* WORK ITEM: Would you please transcribe, exactly as written, the lines of the entries below starting at the one that holds "and thickness result?" and ending at the one that holds "Electronic character: metallic.", both included?

* * * * *

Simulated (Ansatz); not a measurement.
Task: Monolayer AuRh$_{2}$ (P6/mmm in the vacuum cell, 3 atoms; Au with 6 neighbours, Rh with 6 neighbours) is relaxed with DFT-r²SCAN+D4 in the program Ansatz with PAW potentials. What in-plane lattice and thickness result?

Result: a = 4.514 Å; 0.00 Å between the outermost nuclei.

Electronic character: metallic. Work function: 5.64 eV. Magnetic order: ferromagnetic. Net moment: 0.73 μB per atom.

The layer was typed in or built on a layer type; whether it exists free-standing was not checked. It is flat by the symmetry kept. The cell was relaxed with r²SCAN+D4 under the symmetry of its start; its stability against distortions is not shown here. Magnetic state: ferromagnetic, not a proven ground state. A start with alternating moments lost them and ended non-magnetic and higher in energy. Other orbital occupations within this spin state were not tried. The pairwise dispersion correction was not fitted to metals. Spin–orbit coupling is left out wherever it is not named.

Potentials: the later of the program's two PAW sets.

* * * * *

* REPLY:
Task: Monolayer AuRh$_{2}$ (P6/mmm in the vacuum cell, 3 atoms; Au with 6 neighbours, Rh with 6 neighbours) is relaxed with DFT-r²SCAN+D4 in the program Ansatz with PAW potentials. What in-plane lattice and thickness result?

Result: a = 4.514 Å; 0.00 Å between the outermost nuclei.

Electronic character: metallic. Work function: 5.64 eV. Magnetic order: ferromagnetic. Net moment: 0.73 μB per atom.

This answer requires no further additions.